#####

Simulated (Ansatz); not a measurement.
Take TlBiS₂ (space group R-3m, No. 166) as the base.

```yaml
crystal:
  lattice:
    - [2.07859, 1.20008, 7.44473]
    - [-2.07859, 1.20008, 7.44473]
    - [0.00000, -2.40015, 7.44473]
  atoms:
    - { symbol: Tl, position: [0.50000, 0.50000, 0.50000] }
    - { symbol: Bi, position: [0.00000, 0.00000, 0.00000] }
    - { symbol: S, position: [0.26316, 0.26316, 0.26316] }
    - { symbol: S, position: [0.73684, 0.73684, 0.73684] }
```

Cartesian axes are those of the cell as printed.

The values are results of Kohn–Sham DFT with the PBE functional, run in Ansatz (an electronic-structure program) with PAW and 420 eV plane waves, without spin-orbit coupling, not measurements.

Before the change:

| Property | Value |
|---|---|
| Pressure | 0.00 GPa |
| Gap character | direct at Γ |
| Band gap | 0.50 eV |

#####

## EXERCISE:
Output all of the data above without any alteration.

## EXERCISE SOLUTION:
Simulated (Ansatz); not a measurement.
Take TlBiS₂ (space group R-3m, No. 166) as the base.

```yaml
crystal:
  lattice:
    - [2.07859, 1.20008, 7.44473]
    - [-2.07859, 1.20008, 7.44473]
    - [0.00000, -2.40015, 7.44473]
  atoms:
    - { symbol: Tl, position: [0.50000, 0.50000, 0.50000] }
    - { symbol: Bi, position: [0.00000, 0.00000, 0.00000] }
    - { symbol: S, position: [0.26316, 0.26316, 0.26316] }
    - { symbol: S, position: [0.73684, 0.73684, 0.73684] }
```

Cartesian axes are those of the cell as printed.

The values are results of Kohn–Sham DFT with the PBE functional, run in Ansatz (an electronic-structure program) with PAW and 420 eV plane waves, without spin-orbit coupling, not measurements.

Before the change:

| Property | Value |
|---|---|
| Pressure | 0.00 GPa |
| Gap character | direct at Γ |
| Band gap | 0.50 eV |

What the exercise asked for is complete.